______________________________

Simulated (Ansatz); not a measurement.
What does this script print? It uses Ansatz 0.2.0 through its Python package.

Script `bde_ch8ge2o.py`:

______________________________

For this exercise, repeat each line of the listing exactly.

## Response box
Simulated (Ansatz); not a measurement.
What does this script print? It uses Ansatz 0.2.0 through its Python package.

Script `bde_ch8ge2o.py`:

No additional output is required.